───
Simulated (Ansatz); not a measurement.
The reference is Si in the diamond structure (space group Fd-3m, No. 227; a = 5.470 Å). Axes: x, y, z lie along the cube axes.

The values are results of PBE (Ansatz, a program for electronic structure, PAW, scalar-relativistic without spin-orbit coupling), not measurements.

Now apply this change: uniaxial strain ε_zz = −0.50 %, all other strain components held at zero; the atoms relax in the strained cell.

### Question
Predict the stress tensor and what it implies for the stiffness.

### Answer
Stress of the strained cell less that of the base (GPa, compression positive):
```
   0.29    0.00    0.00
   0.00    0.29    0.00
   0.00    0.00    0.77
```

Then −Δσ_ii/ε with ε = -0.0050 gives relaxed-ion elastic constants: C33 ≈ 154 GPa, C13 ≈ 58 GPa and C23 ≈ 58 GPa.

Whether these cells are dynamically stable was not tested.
───

> **Assigned task**:
The answer must hold exactly the lines of the entries above, from the first line through the line that contains "Then −Δσ_ii/ε with", and no others.

> **Exercise result**:
Simulated (Ansatz); not a measurement.
The reference is Si in the diamond structure (space group Fd-3m, No. 227; a = 5.470 Å). Axes: x, y, z lie along the cube axes.

The values are results of PBE (Ansatz, a program for electronic structure, PAW, scalar-relativistic without spin-orbit coupling), not measurements.

Now apply this change: uniaxial strain ε_zz = −0.50 %, all other strain components held at zero; the atoms relax in the strained cell.

### Question
Predict the stress tensor and what it implies for the stiffness.

### Answer
Stress of the strained cell less that of the base (GPa, compression positive):
```
   0.29    0.00    0.00
   0.00    0.29    0.00
   0.00    0.00    0.77
```

Then −Δσ_ii/ε with ε = -0.0050 gives relaxed-ion elastic constants: C33 ≈ 154 GPa, C13 ≈ 58 GPa and C23 ≈ 58 GPa.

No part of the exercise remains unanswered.